* _Assignment_: What you return should match every entry, character for character.

═══ Excerpted records ═══

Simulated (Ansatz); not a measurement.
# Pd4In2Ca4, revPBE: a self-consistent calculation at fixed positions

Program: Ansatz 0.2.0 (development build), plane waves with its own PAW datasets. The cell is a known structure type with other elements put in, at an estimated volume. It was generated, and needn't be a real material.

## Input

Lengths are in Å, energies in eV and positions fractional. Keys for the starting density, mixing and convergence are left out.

═══

* _Solution_:
Simulated (Ansatz); not a measurement.
# Pd4In2Ca4, revPBE: a self-consistent calculation at fixed positions

Program: Ansatz 0.2.0 (development build), plane waves with its own PAW datasets. The cell is a known structure type with other elements put in, at an estimated volume. It was generated, and needn't be a real material.

## Input

Lengths are in Å, energies in eV and positions fractional. Keys for the starting density, mixing and convergence are left out.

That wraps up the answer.